_Recorded information_
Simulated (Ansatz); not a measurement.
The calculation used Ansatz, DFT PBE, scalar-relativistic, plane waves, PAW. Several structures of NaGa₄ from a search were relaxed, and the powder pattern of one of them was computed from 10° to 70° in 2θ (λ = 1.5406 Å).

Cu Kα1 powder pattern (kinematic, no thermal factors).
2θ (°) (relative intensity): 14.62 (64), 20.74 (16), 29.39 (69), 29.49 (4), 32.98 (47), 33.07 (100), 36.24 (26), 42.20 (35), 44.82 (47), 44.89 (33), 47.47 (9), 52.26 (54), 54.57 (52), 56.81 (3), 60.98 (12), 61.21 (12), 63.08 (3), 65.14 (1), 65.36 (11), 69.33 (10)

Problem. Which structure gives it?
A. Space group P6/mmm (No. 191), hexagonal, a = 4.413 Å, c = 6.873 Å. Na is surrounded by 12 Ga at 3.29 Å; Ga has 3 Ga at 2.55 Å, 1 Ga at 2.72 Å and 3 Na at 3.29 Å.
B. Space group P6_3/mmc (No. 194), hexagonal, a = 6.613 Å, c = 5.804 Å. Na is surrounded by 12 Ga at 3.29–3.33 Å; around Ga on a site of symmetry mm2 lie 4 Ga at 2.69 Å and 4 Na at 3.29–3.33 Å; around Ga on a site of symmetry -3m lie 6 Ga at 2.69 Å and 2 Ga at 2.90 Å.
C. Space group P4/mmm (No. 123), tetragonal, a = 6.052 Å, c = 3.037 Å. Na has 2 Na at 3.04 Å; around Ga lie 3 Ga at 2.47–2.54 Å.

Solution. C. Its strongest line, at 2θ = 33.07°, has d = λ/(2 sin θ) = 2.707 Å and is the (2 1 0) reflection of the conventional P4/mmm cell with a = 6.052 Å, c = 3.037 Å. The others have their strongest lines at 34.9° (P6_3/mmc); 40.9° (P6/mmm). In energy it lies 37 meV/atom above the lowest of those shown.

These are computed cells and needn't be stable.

_Work task_
Reproduce verbatim the lines above, from the line with "The calculation used" through the line with "Solution. C. Its".

_Task output_
The calculation used Ansatz, DFT PBE, scalar-relativistic, plane waves, PAW. Several structures of NaGa₄ from a search were relaxed, and the powder pattern of one of them was computed from 10° to 70° in 2θ (λ = 1.5406 Å).

Cu Kα1 powder pattern (kinematic, no thermal factors).
2θ (°) (relative intensity): 14.62 (64), 20.74 (16), 29.39 (69), 29.49 (4), 32.98 (47), 33.07 (100), 36.24 (26), 42.20 (35), 44.82 (47), 44.89 (33), 47.47 (9), 52.26 (54), 54.57 (52), 56.81 (3), 60.98 (12), 61.21 (12), 63.08 (3), 65.14 (1), 65.36 (11), 69.33 (10)

Problem. Which structure gives it?
A. Space group P6/mmm (No. 191), hexagonal, a = 4.413 Å, c = 6.873 Å. Na is surrounded by 12 Ga at 3.29 Å; Ga has 3 Ga at 2.55 Å, 1 Ga at 2.72 Å and 3 Na at 3.29 Å.
B. Space group P6_3/mmc (No. 194), hexagonal, a = 6.613 Å, c = 5.804 Å. Na is surrounded by 12 Ga at 3.29–3.33 Å; around Ga on a site of symmetry mm2 lie 4 Ga at 2.69 Å and 4 Na at 3.29–3.33 Å; around Ga on a site of symmetry -3m lie 6 Ga at 2.69 Å and 2 Ga at 2.90 Å.
C. Space group P4/mmm (No. 123), tetragonal, a = 6.052 Å, c = 3.037 Å. Na has 2 Na at 3.04 Å; around Ga lie 3 Ga at 2.47–2.54 Å.

Solution. C. Its strongest line, at 2θ = 33.07°, has d = λ/(2 sin θ) = 2.707 Å and is the (2 1 0) reflection of the conventional P4/mmm cell with a = 6.052 Å, c = 3.037 Å. The others have their strongest lines at 34.9° (P6_3/mmc); 40.9° (P6/mmm). In energy it lies 37 meV/atom above the lowest of those shown.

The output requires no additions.